-- REQUIRED ACTION --
Begin with the first line of the listing and quote every line through the one containing "Cl (0.0155, 0.0155, 0.0155)"; give only those lines.

-- RECORDED DATA --
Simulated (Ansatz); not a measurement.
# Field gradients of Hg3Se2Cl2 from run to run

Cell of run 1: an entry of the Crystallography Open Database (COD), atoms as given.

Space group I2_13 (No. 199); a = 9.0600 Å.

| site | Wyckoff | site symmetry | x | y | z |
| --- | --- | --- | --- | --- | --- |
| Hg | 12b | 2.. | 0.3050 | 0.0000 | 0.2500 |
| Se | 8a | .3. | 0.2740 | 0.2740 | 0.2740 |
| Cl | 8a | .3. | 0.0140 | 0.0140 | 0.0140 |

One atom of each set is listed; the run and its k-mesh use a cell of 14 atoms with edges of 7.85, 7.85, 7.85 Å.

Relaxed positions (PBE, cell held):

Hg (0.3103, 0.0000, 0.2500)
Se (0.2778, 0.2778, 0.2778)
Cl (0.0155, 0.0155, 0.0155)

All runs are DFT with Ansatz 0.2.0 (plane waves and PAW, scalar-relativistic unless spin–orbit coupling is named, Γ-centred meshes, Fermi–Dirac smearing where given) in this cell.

-- SOLUTION --
Simulated (Ansatz); not a measurement.
# Field gradients of Hg3Se2Cl2 from run to run

Cell of run 1: an entry of the Crystallography Open Database (COD), atoms as given.

Space group I2_13 (No. 199); a = 9.0600 Å.

| site | Wyckoff | site symmetry | x | y | z |
| --- | --- | --- | --- | --- | --- |
| Hg | 12b | 2.. | 0.3050 | 0.0000 | 0.2500 |
| Se | 8a | .3. | 0.2740 | 0.2740 | 0.2740 |
| Cl | 8a | .3. | 0.0140 | 0.0140 | 0.0140 |

One atom of each set is listed; the run and its k-mesh use a cell of 14 atoms with edges of 7.85, 7.85, 7.85 Å.

Relaxed positions (PBE, cell held):

Hg (0.3103, 0.0000, 0.2500)
Se (0.2778, 0.2778, 0.2778)
Cl (0.0155, 0.0155, 0.0155)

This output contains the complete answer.